- Dataset content:
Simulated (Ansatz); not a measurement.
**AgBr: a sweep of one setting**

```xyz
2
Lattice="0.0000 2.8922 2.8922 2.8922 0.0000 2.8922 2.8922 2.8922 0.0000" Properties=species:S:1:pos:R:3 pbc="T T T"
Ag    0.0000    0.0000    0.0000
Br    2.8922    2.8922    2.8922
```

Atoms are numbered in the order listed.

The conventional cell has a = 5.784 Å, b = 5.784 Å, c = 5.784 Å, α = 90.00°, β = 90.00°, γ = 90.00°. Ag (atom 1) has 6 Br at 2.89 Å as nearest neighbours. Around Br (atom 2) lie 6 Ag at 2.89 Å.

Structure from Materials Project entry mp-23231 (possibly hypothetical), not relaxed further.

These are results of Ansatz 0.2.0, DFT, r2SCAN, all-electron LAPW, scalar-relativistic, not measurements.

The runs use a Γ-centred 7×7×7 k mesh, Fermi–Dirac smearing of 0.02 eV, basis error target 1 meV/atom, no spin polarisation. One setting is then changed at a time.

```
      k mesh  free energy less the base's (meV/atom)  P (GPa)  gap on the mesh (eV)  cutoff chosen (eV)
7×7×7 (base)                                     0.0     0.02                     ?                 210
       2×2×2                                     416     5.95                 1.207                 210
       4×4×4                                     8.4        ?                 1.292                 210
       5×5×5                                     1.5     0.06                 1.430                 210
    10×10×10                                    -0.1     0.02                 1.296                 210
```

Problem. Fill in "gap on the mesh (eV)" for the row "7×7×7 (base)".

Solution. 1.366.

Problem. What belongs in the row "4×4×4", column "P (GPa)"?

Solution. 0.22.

- Requirement:
Above is a listing; print exactly its lines from the one with "Problem. Fill in" through the one with "Problem. What belongs", and no other lines.

- Response area:
Problem. Fill in "gap on the mesh (eV)" for the row "7×7×7 (base)".

Solution. 1.366.

Problem. What belongs in the row "4×4×4", column "P (GPa)"?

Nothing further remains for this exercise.